▸ Input data:
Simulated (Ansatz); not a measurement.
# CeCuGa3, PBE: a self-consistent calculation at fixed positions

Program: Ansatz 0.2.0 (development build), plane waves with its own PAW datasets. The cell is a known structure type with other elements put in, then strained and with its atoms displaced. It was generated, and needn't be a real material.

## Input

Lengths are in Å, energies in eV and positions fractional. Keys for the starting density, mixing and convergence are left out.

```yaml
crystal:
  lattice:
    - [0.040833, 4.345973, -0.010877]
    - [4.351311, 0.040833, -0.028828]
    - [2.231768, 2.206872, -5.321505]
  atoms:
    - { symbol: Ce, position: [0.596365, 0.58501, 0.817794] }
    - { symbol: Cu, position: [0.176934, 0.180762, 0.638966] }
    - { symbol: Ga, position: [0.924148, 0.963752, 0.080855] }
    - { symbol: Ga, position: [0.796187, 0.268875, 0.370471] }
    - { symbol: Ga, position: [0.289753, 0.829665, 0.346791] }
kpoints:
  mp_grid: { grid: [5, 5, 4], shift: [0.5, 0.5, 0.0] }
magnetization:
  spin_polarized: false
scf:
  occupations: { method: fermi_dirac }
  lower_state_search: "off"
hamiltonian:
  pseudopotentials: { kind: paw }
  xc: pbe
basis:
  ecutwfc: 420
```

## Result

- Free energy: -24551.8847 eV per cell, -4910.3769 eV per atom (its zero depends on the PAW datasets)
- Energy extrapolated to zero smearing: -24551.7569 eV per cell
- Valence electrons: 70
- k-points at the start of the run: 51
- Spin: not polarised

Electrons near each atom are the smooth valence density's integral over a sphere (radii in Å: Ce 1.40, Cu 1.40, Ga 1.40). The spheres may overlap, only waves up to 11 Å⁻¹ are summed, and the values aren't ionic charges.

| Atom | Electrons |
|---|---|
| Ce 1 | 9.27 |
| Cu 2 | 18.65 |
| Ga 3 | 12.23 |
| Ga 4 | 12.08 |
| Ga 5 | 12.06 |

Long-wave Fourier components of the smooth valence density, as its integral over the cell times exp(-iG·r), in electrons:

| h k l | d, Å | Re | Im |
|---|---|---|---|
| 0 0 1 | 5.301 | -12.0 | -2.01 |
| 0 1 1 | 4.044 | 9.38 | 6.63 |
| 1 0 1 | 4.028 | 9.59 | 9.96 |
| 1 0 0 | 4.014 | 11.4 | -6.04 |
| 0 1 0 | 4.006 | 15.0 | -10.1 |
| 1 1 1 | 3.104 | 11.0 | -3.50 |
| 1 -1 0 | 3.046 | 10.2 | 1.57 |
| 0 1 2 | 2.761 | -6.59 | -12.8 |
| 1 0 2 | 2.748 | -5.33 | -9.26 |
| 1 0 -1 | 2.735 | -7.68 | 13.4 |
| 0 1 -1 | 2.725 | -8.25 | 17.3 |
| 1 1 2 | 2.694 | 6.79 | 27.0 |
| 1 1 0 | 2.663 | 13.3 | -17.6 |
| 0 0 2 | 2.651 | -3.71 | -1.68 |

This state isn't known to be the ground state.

▸ Required action: When you reach the line containing "15.0 | -10.1 |" in the data above, start copying exactly, and stop after the line containing "-3.71 | -1.68 |".

▸ Exercise output:
| 0 1 0 | 4.006 | 15.0 | -10.1 |
| 1 1 1 | 3.104 | 11.0 | -3.50 |
| 1 -1 0 | 3.046 | 10.2 | 1.57 |
| 0 1 2 | 2.761 | -6.59 | -12.8 |
| 1 0 2 | 2.748 | -5.33 | -9.26 |
| 1 0 -1 | 2.735 | -7.68 | 13.4 |
| 0 1 -1 | 2.725 | -8.25 | 17.3 |
| 1 1 2 | 2.694 | 6.79 | 27.0 |
| 1 1 0 | 2.663 | 13.3 | -17.6 |
| 0 0 2 | 2.651 | -3.71 | -1.68 |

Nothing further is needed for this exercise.